» Assignment: Lines from the top of the listing down to the one with "-67°, C3–C4–S5–H 65°", inclusive, are to be copied exactly.

» Record set:
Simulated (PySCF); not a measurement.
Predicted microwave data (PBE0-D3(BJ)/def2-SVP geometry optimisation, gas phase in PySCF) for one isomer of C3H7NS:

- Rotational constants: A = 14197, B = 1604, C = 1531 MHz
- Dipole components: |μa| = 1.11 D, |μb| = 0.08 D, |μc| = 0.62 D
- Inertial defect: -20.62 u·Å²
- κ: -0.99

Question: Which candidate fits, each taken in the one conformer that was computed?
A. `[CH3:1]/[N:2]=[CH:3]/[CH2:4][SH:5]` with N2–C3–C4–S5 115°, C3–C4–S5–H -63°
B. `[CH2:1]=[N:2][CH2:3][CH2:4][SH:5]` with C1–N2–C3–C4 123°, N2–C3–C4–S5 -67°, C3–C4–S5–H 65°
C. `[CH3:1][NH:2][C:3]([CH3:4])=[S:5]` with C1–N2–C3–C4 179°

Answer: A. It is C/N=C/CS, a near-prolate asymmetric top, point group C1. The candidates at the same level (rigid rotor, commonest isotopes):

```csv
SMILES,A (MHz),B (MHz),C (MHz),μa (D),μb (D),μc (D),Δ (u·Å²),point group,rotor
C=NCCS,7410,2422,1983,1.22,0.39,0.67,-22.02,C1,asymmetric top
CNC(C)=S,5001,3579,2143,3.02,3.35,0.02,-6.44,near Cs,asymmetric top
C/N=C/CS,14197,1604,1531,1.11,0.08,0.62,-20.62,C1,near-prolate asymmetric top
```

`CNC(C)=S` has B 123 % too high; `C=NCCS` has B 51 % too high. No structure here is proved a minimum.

» Task result:
Simulated (PySCF); not a measurement.
Predicted microwave data (PBE0-D3(BJ)/def2-SVP geometry optimisation, gas phase in PySCF) for one isomer of C3H7NS:

- Rotational constants: A = 14197, B = 1604, C = 1531 MHz
- Dipole components: |μa| = 1.11 D, |μb| = 0.08 D, |μc| = 0.62 D
- Inertial defect: -20.62 u·Å²
- κ: -0.99

Question: Which candidate fits, each taken in the one conformer that was computed?
A. `[CH3:1]/[N:2]=[CH:3]/[CH2:4][SH:5]` with N2–C3–C4–S5 115°, C3–C4–S5–H -63°
B. `[CH2:1]=[N:2][CH2:3][CH2:4][SH:5]` with C1–N2–C3–C4 123°, N2–C3–C4–S5 -67°, C3–C4–S5–H 65°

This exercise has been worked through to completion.